Retype every record that appears below, unchanged.

* **STUDY MATERIAL**
--

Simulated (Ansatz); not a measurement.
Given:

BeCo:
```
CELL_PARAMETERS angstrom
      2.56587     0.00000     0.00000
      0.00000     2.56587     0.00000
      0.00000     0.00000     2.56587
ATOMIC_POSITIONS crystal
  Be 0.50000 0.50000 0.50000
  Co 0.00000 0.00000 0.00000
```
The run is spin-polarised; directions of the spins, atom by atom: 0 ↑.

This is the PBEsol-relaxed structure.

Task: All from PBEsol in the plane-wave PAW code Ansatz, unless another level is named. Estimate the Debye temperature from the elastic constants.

--

* **RESPONSE AREA**
Simulated (Ansatz); not a measurement.
Given:

BeCo:
```
CELL_PARAMETERS angstrom
      2.56587     0.00000     0.00000
      0.00000     2.56587     0.00000
      0.00000     0.00000     2.56587
ATOMIC_POSITIONS crystal
  Be 0.50000 0.50000 0.50000
  Co 0.00000 0.00000 0.00000
```
The run is spin-polarised; directions of the spins, atom by atom: 0 ↑.

This is the PBEsol-relaxed structure.

Task: All from PBEsol in the plane-wave PAW code Ansatz, unless another level is named. Estimate the Debye temperature from the elastic constants.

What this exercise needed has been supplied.